→ **SUPPLIED INFORMATION**
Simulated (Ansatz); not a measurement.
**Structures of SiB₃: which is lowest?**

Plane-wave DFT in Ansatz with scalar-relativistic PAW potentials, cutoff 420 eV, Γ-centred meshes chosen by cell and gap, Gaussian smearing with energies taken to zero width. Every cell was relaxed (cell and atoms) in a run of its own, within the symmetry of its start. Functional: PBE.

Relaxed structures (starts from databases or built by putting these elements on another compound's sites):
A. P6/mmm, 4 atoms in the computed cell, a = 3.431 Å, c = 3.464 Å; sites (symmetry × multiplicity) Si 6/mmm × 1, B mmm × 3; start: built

→ **REQUIREMENT**
Could you type out every entry again exactly as it stands?

→ **EXERCISE RESULT**
Simulated (Ansatz); not a measurement.
**Structures of SiB₃: which is lowest?**

Plane-wave DFT in Ansatz with scalar-relativistic PAW potentials, cutoff 420 eV, Γ-centred meshes chosen by cell and gap, Gaussian smearing with energies taken to zero width. Every cell was relaxed (cell and atoms) in a run of its own, within the symmetry of its start. Functional: PBE.

Relaxed structures (starts from databases or built by putting these elements on another compound's sites):
A. P6/mmm, 4 atoms in the computed cell, a = 3.431 Å, c = 3.464 Å; sites (symmetry × multiplicity) Si 6/mmm × 1, B mmm × 3; start: built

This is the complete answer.